■ Activity
Each line below has to be set down again exactly.

■ Data extracts
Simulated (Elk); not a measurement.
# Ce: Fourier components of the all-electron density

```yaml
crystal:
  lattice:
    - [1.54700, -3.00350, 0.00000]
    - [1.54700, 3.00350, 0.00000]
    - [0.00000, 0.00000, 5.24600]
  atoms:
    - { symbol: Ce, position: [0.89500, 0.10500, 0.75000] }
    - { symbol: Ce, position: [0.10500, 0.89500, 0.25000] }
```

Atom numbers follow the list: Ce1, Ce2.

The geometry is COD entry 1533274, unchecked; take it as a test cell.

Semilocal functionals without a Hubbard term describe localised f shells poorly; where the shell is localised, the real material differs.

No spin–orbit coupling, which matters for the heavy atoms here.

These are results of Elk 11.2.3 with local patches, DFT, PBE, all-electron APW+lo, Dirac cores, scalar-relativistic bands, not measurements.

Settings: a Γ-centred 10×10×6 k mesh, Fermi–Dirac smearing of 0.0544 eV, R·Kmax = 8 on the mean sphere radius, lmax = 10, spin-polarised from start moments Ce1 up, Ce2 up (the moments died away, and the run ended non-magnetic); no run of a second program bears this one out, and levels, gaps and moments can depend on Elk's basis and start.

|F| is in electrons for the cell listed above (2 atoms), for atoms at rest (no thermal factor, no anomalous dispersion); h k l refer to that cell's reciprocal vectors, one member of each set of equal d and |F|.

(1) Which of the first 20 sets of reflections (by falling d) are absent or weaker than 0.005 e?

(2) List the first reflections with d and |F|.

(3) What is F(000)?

■ Written response
Simulated (Elk); not a measurement.
# Ce: Fourier components of the all-electron density

```yaml
crystal:
  lattice:
    - [1.54700, -3.00350, 0.00000]
    - [1.54700, 3.00350, 0.00000]
    - [0.00000, 0.00000, 5.24600]
  atoms:
    - { symbol: Ce, position: [0.89500, 0.10500, 0.75000] }
    - { symbol: Ce, position: [0.10500, 0.89500, 0.25000] }
```

Atom numbers follow the list: Ce1, Ce2.

The geometry is COD entry 1533274, unchecked; take it as a test cell.

Semilocal functionals without a Hubbard term describe localised f shells poorly; where the shell is localised, the real material differs.

No spin–orbit coupling, which matters for the heavy atoms here.

These are results of Elk 11.2.3 with local patches, DFT, PBE, all-electron APW+lo, Dirac cores, scalar-relativistic bands, not measurements.

Settings: a Γ-centred 10×10×6 k mesh, Fermi–Dirac smearing of 0.0544 eV, R·Kmax = 8 on the mean sphere radius, lmax = 10, spin-polarised from start moments Ce1 up, Ce2 up (the moments died away, and the run ended non-magnetic); no run of a second program bears this one out, and levels, gaps and moments can depend on Elk's basis and start.

|F| is in electrons for the cell listed above (2 atoms), for atoms at rest (no thermal factor, no anomalous dispersion); h k l refer to that cell's reciprocal vectors, one member of each set of equal d and |F|.

(1) Which of the first 20 sets of reflections (by falling d) are absent or weaker than 0.005 e?

(2) List the first reflections with d and |F|.

(3) What is F(000)?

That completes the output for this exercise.